▶ WORK TASK
Look at the entries below and restate word for word the lines from the first through the one that has "- Energy extrapolated".

▶ ENTRIES SHOWN
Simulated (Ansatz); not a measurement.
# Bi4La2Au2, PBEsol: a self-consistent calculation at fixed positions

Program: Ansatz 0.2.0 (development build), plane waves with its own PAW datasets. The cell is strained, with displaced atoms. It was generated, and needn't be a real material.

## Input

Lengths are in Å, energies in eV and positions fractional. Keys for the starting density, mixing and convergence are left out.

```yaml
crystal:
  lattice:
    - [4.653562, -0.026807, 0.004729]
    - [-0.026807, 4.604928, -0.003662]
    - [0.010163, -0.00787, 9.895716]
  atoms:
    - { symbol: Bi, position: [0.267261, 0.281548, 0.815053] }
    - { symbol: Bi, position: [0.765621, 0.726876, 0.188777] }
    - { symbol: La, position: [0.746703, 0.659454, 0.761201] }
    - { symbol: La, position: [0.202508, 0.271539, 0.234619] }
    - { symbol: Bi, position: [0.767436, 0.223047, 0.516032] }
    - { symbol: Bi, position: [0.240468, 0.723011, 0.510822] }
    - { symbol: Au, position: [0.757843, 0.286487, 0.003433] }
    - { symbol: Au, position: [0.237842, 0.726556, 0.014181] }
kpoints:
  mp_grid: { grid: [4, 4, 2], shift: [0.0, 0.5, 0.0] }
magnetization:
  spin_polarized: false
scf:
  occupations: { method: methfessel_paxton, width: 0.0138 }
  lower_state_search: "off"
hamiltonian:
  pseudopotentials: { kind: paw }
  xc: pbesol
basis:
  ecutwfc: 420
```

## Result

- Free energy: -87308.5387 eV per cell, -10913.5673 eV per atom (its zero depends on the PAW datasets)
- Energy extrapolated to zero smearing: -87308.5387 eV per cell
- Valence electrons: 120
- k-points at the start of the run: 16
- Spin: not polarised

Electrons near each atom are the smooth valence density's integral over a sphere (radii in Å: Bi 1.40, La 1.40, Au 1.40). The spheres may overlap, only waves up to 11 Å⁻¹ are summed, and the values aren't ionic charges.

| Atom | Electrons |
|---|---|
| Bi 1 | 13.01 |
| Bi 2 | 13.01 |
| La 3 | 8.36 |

▶ EXERCISE OUTPUT
Simulated (Ansatz); not a measurement.
# Bi4La2Au2, PBEsol: a self-consistent calculation at fixed positions

Program: Ansatz 0.2.0 (development build), plane waves with its own PAW datasets. The cell is strained, with displaced atoms. It was generated, and needn't be a real material.

## Input

Lengths are in Å, energies in eV and positions fractional. Keys for the starting density, mixing and convergence are left out.

```yaml
crystal:
  lattice:
    - [4.653562, -0.026807, 0.004729]
    - [-0.026807, 4.604928, -0.003662]
    - [0.010163, -0.00787, 9.895716]
  atoms:
    - { symbol: Bi, position: [0.267261, 0.281548, 0.815053] }
    - { symbol: Bi, position: [0.765621, 0.726876, 0.188777] }
    - { symbol: La, position: [0.746703, 0.659454, 0.761201] }
    - { symbol: La, position: [0.202508, 0.271539, 0.234619] }
    - { symbol: Bi, position: [0.767436, 0.223047, 0.516032] }
    - { symbol: Bi, position: [0.240468, 0.723011, 0.510822] }
    - { symbol: Au, position: [0.757843, 0.286487, 0.003433] }
    - { symbol: Au, position: [0.237842, 0.726556, 0.014181] }
kpoints:
  mp_grid: { grid: [4, 4, 2], shift: [0.0, 0.5, 0.0] }
magnetization:
  spin_polarized: false
scf:
  occupations: { method: methfessel_paxton, width: 0.0138 }
  lower_state_search: "off"
hamiltonian:
  pseudopotentials: { kind: paw }
  xc: pbesol
basis:
  ecutwfc: 420
```

## Result

- Free energy: -87308.5387 eV per cell, -10913.5673 eV per atom (its zero depends on the PAW datasets)
- Energy extrapolated to zero smearing: -87308.5387 eV per cell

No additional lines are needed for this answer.